**** EXTRACTED RECORDS ****
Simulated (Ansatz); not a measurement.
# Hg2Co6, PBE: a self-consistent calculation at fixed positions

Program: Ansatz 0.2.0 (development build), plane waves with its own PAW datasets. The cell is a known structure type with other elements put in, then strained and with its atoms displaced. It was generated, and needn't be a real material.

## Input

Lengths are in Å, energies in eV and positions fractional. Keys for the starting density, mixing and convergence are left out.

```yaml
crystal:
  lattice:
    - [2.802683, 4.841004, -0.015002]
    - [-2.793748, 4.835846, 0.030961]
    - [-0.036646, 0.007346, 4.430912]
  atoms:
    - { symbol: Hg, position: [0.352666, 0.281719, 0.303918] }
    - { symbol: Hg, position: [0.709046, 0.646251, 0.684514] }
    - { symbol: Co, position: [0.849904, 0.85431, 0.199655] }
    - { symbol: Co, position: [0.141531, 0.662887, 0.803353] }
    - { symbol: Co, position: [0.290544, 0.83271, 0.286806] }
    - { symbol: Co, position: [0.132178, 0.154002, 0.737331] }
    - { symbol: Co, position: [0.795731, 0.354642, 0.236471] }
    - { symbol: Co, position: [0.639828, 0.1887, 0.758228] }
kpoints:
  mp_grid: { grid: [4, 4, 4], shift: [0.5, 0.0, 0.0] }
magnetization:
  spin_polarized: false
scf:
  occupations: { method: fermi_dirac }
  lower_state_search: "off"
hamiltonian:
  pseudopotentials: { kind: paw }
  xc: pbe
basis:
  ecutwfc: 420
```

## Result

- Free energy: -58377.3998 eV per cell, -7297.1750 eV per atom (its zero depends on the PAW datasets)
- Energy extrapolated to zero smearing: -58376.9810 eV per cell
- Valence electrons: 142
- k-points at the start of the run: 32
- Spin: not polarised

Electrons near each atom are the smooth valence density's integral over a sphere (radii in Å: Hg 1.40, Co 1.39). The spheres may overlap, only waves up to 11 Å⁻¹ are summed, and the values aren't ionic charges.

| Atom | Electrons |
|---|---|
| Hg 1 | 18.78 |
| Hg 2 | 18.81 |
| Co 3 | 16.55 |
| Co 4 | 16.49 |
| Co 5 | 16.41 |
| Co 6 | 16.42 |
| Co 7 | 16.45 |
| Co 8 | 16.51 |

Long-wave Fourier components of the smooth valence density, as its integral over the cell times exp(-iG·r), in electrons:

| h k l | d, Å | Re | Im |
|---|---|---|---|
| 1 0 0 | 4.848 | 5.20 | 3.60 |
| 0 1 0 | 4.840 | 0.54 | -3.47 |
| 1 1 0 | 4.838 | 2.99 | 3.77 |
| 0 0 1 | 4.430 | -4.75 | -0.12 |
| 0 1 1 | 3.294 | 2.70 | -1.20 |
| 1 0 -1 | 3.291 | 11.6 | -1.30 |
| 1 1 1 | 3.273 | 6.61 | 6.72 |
****

== ASSIGNMENT ==
Would you please copy exactly the part of the entries above that begins at the line containing "5 | 16.41 |" and ends at the line containing "11.6 | -1.30 |", both lines included?

== RESPONSE BOX ==
| Co 5 | 16.41 |
| Co 6 | 16.42 |
| Co 7 | 16.45 |
| Co 8 | 16.51 |

Long-wave Fourier components of the smooth valence density, as its integral over the cell times exp(-iG·r), in electrons:

| h k l | d, Å | Re | Im |
|---|---|---|---|
| 1 0 0 | 4.848 | 5.20 | 3.60 |
| 0 1 0 | 4.840 | 0.54 | -3.47 |
| 1 1 0 | 4.838 | 2.99 | 3.77 |
| 0 0 1 | 4.430 | -4.75 | -0.12 |
| 0 1 1 | 3.294 | 2.70 | -1.20 |
| 1 0 -1 | 3.291 | 11.6 | -1.30 |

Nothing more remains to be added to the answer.